> [ASSIGNMENT]: Beginning at the line containing "Formation energies are" in the material below and ending at the line containing "Answer: A rough", return each line exactly and add nothing.

***** ENTRIES SUPPLIED

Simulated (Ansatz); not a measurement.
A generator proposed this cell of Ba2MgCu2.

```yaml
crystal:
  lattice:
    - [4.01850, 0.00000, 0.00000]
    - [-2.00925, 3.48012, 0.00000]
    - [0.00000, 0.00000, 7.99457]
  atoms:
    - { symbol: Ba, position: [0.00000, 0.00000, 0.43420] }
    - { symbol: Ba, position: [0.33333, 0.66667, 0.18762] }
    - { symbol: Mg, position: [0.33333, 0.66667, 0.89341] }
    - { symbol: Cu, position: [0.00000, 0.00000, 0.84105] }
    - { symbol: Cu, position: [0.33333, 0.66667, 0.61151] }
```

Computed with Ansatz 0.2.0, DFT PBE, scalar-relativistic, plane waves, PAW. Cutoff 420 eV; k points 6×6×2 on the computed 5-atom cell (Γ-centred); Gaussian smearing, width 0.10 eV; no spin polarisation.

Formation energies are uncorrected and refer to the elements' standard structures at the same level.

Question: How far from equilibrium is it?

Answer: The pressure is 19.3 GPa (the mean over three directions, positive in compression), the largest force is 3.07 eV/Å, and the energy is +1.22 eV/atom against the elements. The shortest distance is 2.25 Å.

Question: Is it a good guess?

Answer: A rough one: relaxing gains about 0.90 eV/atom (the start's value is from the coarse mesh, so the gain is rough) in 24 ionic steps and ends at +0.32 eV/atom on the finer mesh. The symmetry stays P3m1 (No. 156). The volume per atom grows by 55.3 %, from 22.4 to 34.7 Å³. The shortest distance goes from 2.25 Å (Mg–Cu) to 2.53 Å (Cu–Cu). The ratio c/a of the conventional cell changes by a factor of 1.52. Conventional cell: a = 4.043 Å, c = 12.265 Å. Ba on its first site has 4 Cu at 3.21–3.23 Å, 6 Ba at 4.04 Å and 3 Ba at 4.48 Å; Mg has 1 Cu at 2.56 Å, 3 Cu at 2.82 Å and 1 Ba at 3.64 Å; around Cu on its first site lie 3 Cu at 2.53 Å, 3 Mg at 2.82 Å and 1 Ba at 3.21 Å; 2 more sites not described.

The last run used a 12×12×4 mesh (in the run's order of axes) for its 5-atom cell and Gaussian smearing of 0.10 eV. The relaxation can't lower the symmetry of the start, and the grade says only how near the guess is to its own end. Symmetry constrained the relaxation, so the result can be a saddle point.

**********

> [EXERCISE SOLUTION]:
Formation energies are uncorrected and refer to the elements' standard structures at the same level.

Question: How far from equilibrium is it?

Answer: The pressure is 19.3 GPa (the mean over three directions, positive in compression), the largest force is 3.07 eV/Å, and the energy is +1.22 eV/atom against the elements. The shortest distance is 2.25 Å.

Question: Is it a good guess?

Answer: A rough one: relaxing gains about 0.90 eV/atom (the start's value is from the coarse mesh, so the gain is rough) in 24 ionic steps and ends at +0.32 eV/atom on the finer mesh. The symmetry stays P3m1 (No. 156). The volume per atom grows by 55.3 %, from 22.4 to 34.7 Å³. The shortest distance goes from 2.25 Å (Mg–Cu) to 2.53 Å (Cu–Cu). The ratio c/a of the conventional cell changes by a factor of 1.52. Conventional cell: a = 4.043 Å, c = 12.265 Å. Ba on its first site has 4 Cu at 3.21–3.23 Å, 6 Ba at 4.04 Å and 3 Ba at 4.48 Å; Mg has 1 Cu at 2.56 Å, 3 Cu at 2.82 Å and 1 Ba at 3.64 Å; around Cu on its first site lie 3 Cu at 2.53 Å, 3 Mg at 2.82 Å and 1 Ba at 3.21 Å; 2 more sites not described.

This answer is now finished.